Below are several entries. Transcribe exactly those lines that fall from the one with "# A series on" through the one with "The task is", end lines included.

§ **Extracted entries**:
****

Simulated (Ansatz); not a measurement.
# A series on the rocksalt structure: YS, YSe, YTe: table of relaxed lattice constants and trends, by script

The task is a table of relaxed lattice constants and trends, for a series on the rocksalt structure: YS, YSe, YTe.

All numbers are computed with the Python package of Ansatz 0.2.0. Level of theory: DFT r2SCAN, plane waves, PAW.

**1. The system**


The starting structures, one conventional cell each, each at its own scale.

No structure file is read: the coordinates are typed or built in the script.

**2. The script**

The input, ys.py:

****

§ **Written solution**:
# A series on the rocksalt structure: YS, YSe, YTe: table of relaxed lattice constants and trends, by script

The task is a table of relaxed lattice constants and trends, for a series on the rocksalt structure: YS, YSe, YTe.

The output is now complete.